ACTION ITEM:
Word for word, restate the lines of the data from the first through the one containing "Question: How much", and nothing else.

SUPPLIED DATA:
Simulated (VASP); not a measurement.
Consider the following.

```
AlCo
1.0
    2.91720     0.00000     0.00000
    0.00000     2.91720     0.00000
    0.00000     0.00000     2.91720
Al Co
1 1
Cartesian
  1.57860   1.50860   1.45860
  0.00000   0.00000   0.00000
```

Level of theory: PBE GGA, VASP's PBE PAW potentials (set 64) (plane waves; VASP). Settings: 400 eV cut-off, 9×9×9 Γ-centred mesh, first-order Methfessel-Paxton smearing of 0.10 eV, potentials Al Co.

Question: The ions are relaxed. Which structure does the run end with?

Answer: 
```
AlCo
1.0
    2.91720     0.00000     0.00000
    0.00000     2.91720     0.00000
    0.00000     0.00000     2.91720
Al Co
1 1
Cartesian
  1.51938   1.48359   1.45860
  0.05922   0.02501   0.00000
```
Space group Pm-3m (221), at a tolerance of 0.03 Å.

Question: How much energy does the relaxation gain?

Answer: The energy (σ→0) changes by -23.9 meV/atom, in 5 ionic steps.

ANSWER AREA:
Simulated (VASP); not a measurement.
Consider the following.

```
AlCo
1.0
    2.91720     0.00000     0.00000
    0.00000     2.91720     0.00000
    0.00000     0.00000     2.91720
Al Co
1 1
Cartesian
  1.57860   1.50860   1.45860
  0.00000   0.00000   0.00000
```

Level of theory: PBE GGA, VASP's PBE PAW potentials (set 64) (plane waves; VASP). Settings: 400 eV cut-off, 9×9×9 Γ-centred mesh, first-order Methfessel-Paxton smearing of 0.10 eV, potentials Al Co.

Question: The ions are relaxed. Which structure does the run end with?

Answer: 
```
AlCo
1.0
    2.91720     0.00000     0.00000
    0.00000     2.91720     0.00000
    0.00000     0.00000     2.91720
Al Co
1 1
Cartesian
  1.51938   1.48359   1.45860
  0.05922   0.02501   0.00000
```
Space group Pm-3m (221), at a tolerance of 0.03 Å.

Question: How much energy does the relaxation gain?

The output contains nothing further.